Records shown>
^^^^^^^^^^^^^^^^
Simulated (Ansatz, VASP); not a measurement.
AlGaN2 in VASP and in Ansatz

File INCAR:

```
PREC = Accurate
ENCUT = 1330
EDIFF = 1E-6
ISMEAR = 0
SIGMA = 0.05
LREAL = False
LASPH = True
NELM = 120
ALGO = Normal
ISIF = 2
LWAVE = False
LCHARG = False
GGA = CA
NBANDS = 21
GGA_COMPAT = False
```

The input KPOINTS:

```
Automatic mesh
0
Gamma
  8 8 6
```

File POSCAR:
^^^^^^^^^^^^^^^^

Required action>
Exact reproduction of the entire listing is required.

Your solution>
Simulated (Ansatz, VASP); not a measurement.
AlGaN2 in VASP and in Ansatz

File INCAR:

```
PREC = Accurate
ENCUT = 1330
EDIFF = 1E-6
ISMEAR = 0
SIGMA = 0.05
LREAL = False
LASPH = True
NELM = 120
ALGO = Normal
ISIF = 2
LWAVE = False
LCHARG = False
GGA = CA
NBANDS = 21
GGA_COMPAT = False
```

The input KPOINTS:

```
Automatic mesh
0
Gamma
  8 8 6
```

File POSCAR:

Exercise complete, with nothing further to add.